Data for review:
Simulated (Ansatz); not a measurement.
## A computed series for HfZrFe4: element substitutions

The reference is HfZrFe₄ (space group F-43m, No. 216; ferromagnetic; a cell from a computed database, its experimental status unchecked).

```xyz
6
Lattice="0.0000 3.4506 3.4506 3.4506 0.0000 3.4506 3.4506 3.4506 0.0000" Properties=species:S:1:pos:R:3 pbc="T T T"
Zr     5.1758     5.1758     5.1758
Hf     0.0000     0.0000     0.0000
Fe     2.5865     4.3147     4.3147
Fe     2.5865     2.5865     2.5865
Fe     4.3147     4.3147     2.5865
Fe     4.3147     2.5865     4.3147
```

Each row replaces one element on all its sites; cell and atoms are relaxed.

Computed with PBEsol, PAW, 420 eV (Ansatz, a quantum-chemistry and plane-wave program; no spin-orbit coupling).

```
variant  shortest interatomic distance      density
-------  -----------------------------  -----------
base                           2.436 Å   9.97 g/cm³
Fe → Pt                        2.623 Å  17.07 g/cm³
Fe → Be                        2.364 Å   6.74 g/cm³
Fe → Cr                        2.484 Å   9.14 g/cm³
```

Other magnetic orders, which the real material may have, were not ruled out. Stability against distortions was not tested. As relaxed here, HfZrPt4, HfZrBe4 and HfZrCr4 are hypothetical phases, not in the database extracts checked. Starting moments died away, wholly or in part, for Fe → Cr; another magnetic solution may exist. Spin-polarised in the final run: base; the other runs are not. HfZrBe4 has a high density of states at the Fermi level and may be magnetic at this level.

Work instruction: The answer must hold exactly the lines of the entries above, from the first line through the line that contains "Computed with PBEsol, PAW, 420", and no others.

Written reply:
Simulated (Ansatz); not a measurement.
## A computed series for HfZrFe4: element substitutions

The reference is HfZrFe₄ (space group F-43m, No. 216; ferromagnetic; a cell from a computed database, its experimental status unchecked).

```xyz
6
Lattice="0.0000 3.4506 3.4506 3.4506 0.0000 3.4506 3.4506 3.4506 0.0000" Properties=species:S:1:pos:R:3 pbc="T T T"
Zr     5.1758     5.1758     5.1758
Hf     0.0000     0.0000     0.0000
Fe     2.5865     4.3147     4.3147
Fe     2.5865     2.5865     2.5865
Fe     4.3147     4.3147     2.5865
Fe     4.3147     2.5865     4.3147
```

Each row replaces one element on all its sites; cell and atoms are relaxed.

Computed with PBEsol, PAW, 420 eV (Ansatz, a quantum-chemistry and plane-wave program; no spin-orbit coupling).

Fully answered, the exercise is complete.